EXTRACTED DATA:
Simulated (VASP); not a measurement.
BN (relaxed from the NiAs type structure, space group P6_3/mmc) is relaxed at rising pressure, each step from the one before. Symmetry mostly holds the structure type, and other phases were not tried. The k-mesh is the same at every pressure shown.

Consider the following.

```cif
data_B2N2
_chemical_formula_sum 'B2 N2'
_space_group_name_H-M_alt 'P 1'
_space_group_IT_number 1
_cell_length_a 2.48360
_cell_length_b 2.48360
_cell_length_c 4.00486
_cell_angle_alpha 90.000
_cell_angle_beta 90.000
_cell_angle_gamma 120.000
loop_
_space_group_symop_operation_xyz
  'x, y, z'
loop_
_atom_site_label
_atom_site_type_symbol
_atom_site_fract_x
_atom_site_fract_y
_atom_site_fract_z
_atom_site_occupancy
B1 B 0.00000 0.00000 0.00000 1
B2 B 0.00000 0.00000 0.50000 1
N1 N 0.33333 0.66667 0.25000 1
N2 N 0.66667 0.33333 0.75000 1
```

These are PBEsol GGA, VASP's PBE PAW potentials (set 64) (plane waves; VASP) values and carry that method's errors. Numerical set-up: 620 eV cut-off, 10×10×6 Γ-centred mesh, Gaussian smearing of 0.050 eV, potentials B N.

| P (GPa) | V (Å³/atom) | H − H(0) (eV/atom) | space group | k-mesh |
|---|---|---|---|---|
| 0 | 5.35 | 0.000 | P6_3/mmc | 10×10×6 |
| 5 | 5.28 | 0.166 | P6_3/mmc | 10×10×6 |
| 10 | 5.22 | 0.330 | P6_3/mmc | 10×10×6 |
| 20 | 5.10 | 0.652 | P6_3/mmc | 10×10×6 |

TASK ITEM:
Copy every line of the data above, beginning with the first and ending with the line that contains "These are PBEsol", and give nothing more.

EXERCISE RESULT:
Simulated (VASP); not a measurement.
BN (relaxed from the NiAs type structure, space group P6_3/mmc) is relaxed at rising pressure, each step from the one before. Symmetry mostly holds the structure type, and other phases were not tried. The k-mesh is the same at every pressure shown.

Consider the following.

```cif
data_B2N2
_chemical_formula_sum 'B2 N2'
_space_group_name_H-M_alt 'P 1'
_space_group_IT_number 1
_cell_length_a 2.48360
_cell_length_b 2.48360
_cell_length_c 4.00486
_cell_angle_alpha 90.000
_cell_angle_beta 90.000
_cell_angle_gamma 120.000
loop_
_space_group_symop_operation_xyz
  'x, y, z'
loop_
_atom_site_label
_atom_site_type_symbol
_atom_site_fract_x
_atom_site_fract_y
_atom_site_fract_z
_atom_site_occupancy
B1 B 0.00000 0.00000 0.00000 1
B2 B 0.00000 0.00000 0.50000 1
N1 N 0.33333 0.66667 0.25000 1
N2 N 0.66667 0.33333 0.75000 1
```

These are PBEsol GGA, VASP's PBE PAW potentials (set 64) (plane waves; VASP) values and carry that method's errors. Numerical set-up: 620 eV cut-off, 10×10×6 Γ-centred mesh, Gaussian smearing of 0.050 eV, potentials B N.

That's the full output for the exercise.